-----
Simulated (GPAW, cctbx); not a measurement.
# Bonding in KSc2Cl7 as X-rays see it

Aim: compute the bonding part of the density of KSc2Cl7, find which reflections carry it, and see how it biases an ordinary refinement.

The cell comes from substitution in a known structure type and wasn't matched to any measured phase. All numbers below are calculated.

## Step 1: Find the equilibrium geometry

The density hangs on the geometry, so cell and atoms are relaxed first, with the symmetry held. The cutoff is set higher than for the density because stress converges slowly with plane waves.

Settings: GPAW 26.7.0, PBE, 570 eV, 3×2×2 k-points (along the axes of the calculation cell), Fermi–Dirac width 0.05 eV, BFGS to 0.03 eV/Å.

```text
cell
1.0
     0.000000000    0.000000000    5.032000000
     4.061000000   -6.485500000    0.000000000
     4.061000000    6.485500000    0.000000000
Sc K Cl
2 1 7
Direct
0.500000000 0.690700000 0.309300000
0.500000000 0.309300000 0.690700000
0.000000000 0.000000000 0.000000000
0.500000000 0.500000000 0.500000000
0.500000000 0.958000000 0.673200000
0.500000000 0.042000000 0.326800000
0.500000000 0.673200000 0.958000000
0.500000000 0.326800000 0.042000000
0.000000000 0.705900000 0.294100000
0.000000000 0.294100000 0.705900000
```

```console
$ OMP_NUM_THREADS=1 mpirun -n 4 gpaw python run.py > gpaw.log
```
-----

*Work item*. The response should be every record above restated exactly.

*Solution*.
Simulated (GPAW, cctbx); not a measurement.
# Bonding in KSc2Cl7 as X-rays see it

Aim: compute the bonding part of the density of KSc2Cl7, find which reflections carry it, and see how it biases an ordinary refinement.

The cell comes from substitution in a known structure type and wasn't matched to any measured phase. All numbers below are calculated.

## Step 1: Find the equilibrium geometry

The density hangs on the geometry, so cell and atoms are relaxed first, with the symmetry held. The cutoff is set higher than for the density because stress converges slowly with plane waves.

Settings: GPAW 26.7.0, PBE, 570 eV, 3×2×2 k-points (along the axes of the calculation cell), Fermi–Dirac width 0.05 eV, BFGS to 0.03 eV/Å.

```text
cell
1.0
     0.000000000    0.000000000    5.032000000
     4.061000000   -6.485500000    0.000000000
     4.061000000    6.485500000    0.000000000
Sc K Cl
2 1 7
Direct
0.500000000 0.690700000 0.309300000
0.500000000 0.309300000 0.690700000
0.000000000 0.000000000 0.000000000
0.500000000 0.500000000 0.500000000
0.500000000 0.958000000 0.673200000
0.500000000 0.042000000 0.326800000
0.500000000 0.673200000 0.958000000
0.500000000 0.326800000 0.042000000
0.000000000 0.705900000 0.294100000
0.000000000 0.294100000 0.705900000
```

```console
$ OMP_NUM_THREADS=1 mpirun -n 4 gpaw python run.py > gpaw.log
```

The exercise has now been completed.